Where the listing below reaches the line containing "## A computed", start writing out lines exactly, and stop once the line containing "Notes on the" has been written.

═══ DATASET EXTRACT

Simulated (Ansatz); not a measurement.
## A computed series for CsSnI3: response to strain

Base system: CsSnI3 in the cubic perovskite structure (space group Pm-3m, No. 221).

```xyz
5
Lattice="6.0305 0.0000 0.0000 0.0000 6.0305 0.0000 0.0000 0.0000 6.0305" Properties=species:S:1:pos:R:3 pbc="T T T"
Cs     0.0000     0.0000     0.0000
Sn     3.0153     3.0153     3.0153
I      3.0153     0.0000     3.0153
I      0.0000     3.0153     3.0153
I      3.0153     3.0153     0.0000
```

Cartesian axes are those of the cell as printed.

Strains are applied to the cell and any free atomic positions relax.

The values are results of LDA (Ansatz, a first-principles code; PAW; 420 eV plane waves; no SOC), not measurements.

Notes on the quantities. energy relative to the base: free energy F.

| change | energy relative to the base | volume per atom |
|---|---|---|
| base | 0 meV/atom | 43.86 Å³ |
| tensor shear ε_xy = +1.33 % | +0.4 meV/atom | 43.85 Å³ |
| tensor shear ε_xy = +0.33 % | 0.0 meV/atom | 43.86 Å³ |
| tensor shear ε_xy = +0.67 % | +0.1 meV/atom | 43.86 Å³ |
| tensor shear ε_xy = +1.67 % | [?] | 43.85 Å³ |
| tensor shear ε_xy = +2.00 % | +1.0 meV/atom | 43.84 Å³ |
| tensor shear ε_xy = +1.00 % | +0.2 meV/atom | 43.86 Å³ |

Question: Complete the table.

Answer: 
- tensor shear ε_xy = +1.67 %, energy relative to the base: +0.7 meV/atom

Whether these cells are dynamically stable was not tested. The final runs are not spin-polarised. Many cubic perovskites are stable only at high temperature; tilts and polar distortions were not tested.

══════

* **EXPECTED ANSWER**
## A computed series for CsSnI3: response to strain

Base system: CsSnI3 in the cubic perovskite structure (space group Pm-3m, No. 221).

```xyz
5
Lattice="6.0305 0.0000 0.0000 0.0000 6.0305 0.0000 0.0000 0.0000 6.0305" Properties=species:S:1:pos:R:3 pbc="T T T"
Cs     0.0000     0.0000     0.0000
Sn     3.0153     3.0153     3.0153
I      3.0153     0.0000     3.0153
I      0.0000     3.0153     3.0153
I      3.0153     3.0153     0.0000
```

Cartesian axes are those of the cell as printed.

Strains are applied to the cell and any free atomic positions relax.

The values are results of LDA (Ansatz, a first-principles code; PAW; 420 eV plane waves; no SOC), not measurements.

Notes on the quantities. energy relative to the base: free energy F.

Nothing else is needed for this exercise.